------ Dataset content ------

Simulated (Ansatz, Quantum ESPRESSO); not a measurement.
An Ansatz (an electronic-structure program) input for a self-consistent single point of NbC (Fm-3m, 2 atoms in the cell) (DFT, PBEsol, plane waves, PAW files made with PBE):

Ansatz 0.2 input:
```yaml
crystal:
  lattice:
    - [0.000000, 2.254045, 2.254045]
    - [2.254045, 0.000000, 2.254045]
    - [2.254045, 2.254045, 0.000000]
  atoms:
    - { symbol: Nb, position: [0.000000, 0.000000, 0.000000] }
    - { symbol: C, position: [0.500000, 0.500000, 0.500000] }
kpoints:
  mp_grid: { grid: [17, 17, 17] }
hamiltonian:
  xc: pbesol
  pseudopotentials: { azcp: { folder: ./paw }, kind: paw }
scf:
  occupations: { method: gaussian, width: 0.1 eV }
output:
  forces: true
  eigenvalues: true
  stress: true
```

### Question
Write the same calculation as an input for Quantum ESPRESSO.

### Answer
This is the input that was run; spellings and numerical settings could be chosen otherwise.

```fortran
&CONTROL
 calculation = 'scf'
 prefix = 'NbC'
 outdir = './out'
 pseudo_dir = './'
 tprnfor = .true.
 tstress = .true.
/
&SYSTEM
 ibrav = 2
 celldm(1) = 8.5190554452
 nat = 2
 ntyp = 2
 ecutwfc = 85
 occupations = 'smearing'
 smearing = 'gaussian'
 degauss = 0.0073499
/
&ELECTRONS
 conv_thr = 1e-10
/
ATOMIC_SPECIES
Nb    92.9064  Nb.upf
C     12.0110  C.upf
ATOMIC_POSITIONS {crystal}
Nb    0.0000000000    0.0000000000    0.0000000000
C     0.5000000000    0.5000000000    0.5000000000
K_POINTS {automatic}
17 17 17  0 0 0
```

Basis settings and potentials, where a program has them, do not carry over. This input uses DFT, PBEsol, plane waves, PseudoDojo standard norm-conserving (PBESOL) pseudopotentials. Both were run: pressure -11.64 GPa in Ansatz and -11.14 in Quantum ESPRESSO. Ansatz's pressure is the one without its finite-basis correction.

------

◆ Assigned task ◆
Please give an exact restatement of only the lines from the beginning of the material above to the line with "### Question", inclusive.

◆ Answer box ◆
Simulated (Ansatz, Quantum ESPRESSO); not a measurement.
An Ansatz (an electronic-structure program) input for a self-consistent single point of NbC (Fm-3m, 2 atoms in the cell) (DFT, PBEsol, plane waves, PAW files made with PBE):

Ansatz 0.2 input:
```yaml
crystal:
  lattice:
    - [0.000000, 2.254045, 2.254045]
    - [2.254045, 0.000000, 2.254045]
    - [2.254045, 2.254045, 0.000000]
  atoms:
    - { symbol: Nb, position: [0.000000, 0.000000, 0.000000] }
    - { symbol: C, position: [0.500000, 0.500000, 0.500000] }
kpoints:
  mp_grid: { grid: [17, 17, 17] }
hamiltonian:
  xc: pbesol
  pseudopotentials: { azcp: { folder: ./paw }, kind: paw }
scf:
  occupations: { method: gaussian, width: 0.1 eV }
output:
  forces: true
  eigenvalues: true
  stress: true
```

### Question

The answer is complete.